Assigned task —
Taking the first line of the listing as the start and the line containing "Lengths are in" as the end, reproduce everything in between exactly, both ends included.

Material supplied —
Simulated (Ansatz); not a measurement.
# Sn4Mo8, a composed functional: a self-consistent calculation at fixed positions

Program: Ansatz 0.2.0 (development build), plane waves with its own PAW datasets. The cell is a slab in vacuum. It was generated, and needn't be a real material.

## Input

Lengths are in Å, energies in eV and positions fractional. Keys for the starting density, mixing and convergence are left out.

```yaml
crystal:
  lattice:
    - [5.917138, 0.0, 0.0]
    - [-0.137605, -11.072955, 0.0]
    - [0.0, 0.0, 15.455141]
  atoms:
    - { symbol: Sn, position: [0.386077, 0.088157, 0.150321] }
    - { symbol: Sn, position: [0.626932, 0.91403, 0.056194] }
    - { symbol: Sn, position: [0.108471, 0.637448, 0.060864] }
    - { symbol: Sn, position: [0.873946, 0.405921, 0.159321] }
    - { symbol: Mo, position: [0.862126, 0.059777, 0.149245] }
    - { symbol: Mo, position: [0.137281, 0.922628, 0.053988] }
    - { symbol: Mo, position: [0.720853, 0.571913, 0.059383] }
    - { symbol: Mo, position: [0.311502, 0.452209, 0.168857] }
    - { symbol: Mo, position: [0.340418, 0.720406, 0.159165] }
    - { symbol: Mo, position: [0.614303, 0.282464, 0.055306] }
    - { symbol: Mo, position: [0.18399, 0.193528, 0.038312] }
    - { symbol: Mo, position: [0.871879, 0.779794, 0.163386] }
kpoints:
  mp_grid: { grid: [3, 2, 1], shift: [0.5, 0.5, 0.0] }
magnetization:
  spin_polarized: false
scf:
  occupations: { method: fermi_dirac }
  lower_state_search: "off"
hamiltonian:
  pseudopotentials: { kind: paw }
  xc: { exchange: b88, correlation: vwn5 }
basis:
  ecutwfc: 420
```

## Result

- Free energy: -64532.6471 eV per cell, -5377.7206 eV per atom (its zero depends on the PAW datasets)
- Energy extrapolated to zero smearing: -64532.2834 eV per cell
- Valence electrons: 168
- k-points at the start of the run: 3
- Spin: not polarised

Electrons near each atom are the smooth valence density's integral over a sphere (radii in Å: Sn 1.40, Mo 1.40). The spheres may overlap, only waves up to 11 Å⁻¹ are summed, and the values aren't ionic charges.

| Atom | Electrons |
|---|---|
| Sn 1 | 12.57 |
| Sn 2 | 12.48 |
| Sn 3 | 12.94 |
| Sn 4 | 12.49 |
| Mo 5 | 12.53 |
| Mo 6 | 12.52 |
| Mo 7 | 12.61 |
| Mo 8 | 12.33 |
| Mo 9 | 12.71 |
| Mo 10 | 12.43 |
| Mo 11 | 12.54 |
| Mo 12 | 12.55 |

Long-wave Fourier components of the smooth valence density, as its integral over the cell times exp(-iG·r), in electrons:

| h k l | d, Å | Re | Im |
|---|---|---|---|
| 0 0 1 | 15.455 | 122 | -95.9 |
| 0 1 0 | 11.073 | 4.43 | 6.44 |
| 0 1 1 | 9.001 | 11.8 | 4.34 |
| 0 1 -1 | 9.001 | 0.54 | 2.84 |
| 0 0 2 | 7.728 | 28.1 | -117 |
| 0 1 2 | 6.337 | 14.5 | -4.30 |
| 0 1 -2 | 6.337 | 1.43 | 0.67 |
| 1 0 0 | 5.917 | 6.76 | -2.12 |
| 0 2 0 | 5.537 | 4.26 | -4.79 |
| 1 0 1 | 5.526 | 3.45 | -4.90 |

Response area —
Simulated (Ansatz); not a measurement.
# Sn4Mo8, a composed functional: a self-consistent calculation at fixed positions

Program: Ansatz 0.2.0 (development build), plane waves with its own PAW datasets. The cell is a slab in vacuum. It was generated, and needn't be a real material.

## Input

Lengths are in Å, energies in eV and positions fractional. Keys for the starting density, mixing and convergence are left out.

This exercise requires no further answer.